-- Information supplied follows --

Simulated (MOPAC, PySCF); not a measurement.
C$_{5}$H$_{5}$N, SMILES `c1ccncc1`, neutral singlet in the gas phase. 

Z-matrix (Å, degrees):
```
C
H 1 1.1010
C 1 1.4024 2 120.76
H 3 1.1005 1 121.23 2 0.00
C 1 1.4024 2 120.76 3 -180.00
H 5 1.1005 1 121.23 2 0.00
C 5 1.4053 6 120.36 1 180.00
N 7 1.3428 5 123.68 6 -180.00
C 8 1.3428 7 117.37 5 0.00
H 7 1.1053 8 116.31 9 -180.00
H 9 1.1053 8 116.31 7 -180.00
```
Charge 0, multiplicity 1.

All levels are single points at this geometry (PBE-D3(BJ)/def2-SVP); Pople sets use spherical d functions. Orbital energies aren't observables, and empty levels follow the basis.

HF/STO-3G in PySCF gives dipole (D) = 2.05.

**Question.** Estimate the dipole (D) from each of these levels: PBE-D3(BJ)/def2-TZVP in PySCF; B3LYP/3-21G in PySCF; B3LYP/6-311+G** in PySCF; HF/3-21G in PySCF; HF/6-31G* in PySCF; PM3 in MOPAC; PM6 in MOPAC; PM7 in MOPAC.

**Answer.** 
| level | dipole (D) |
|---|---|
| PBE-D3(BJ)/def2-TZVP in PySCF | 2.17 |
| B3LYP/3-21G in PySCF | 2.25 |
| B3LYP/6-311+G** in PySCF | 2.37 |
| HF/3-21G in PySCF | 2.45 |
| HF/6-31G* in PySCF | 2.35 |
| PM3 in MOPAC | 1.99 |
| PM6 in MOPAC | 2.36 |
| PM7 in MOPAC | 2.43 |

-- Information supplied concluded --

**Assignment:**
Retype exactly the lines from the first line of the records above through the line containing "MOPAC | 2.36 |", both included, and nothing else.

**Problem solution:**
Simulated (MOPAC, PySCF); not a measurement.
C$_{5}$H$_{5}$N, SMILES `c1ccncc1`, neutral singlet in the gas phase. 

Z-matrix (Å, degrees):
```
C
H 1 1.1010
C 1 1.4024 2 120.76
H 3 1.1005 1 121.23 2 0.00
C 1 1.4024 2 120.76 3 -180.00
H 5 1.1005 1 121.23 2 0.00
C 5 1.4053 6 120.36 1 180.00
N 7 1.3428 5 123.68 6 -180.00
C 8 1.3428 7 117.37 5 0.00
H 7 1.1053 8 116.31 9 -180.00
H 9 1.1053 8 116.31 7 -180.00
```
Charge 0, multiplicity 1.

All levels are single points at this geometry (PBE-D3(BJ)/def2-SVP); Pople sets use spherical d functions. Orbital energies aren't observables, and empty levels follow the basis.

HF/STO-3G in PySCF gives dipole (D) = 2.05.

**Question.** Estimate the dipole (D) from each of these levels: PBE-D3(BJ)/def2-TZVP in PySCF; B3LYP/3-21G in PySCF; B3LYP/6-311+G** in PySCF; HF/3-21G in PySCF; HF/6-31G* in PySCF; PM3 in MOPAC; PM6 in MOPAC; PM7 in MOPAC.

**Answer.** 
| level | dipole (D) |
|---|---|
| PBE-D3(BJ)/def2-TZVP in PySCF | 2.17 |
| B3LYP/3-21G in PySCF | 2.25 |
| B3LYP/6-311+G** in PySCF | 2.37 |
| HF/3-21G in PySCF | 2.45 |
| HF/6-31G* in PySCF | 2.35 |
| PM3 in MOPAC | 1.99 |
| PM6 in MOPAC | 2.36 |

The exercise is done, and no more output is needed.